Supplied data
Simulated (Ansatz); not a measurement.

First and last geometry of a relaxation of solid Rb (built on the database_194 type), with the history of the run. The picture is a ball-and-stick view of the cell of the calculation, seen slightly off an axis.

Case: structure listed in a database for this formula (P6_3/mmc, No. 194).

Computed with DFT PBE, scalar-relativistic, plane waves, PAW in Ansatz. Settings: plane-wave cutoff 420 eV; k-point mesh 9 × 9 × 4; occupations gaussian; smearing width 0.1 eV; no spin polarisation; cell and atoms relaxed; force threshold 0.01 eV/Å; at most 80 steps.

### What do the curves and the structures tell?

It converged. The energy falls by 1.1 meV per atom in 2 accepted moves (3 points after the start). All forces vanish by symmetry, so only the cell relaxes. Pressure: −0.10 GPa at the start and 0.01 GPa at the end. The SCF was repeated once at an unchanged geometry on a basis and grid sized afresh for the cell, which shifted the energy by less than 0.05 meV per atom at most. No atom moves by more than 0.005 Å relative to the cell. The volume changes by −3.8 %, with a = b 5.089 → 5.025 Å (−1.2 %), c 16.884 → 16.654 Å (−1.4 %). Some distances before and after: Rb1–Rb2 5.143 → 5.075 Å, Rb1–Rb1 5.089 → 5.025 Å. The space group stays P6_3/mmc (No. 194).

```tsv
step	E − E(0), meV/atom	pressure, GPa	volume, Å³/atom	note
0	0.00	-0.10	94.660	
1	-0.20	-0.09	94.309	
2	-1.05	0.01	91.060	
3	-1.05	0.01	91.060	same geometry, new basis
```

Work request
Only one stretch is wanted, so please give again exactly the lines from the start of the data through the line containing "### What do", both ends included.

Response box
Simulated (Ansatz); not a measurement.

First and last geometry of a relaxation of solid Rb (built on the database_194 type), with the history of the run. The picture is a ball-and-stick view of the cell of the calculation, seen slightly off an axis.

Case: structure listed in a database for this formula (P6_3/mmc, No. 194).

Computed with DFT PBE, scalar-relativistic, plane waves, PAW in Ansatz. Settings: plane-wave cutoff 420 eV; k-point mesh 9 × 9 × 4; occupations gaussian; smearing width 0.1 eV; no spin polarisation; cell and atoms relaxed; force threshold 0.01 eV/Å; at most 80 steps.

### What do the curves and the structures tell?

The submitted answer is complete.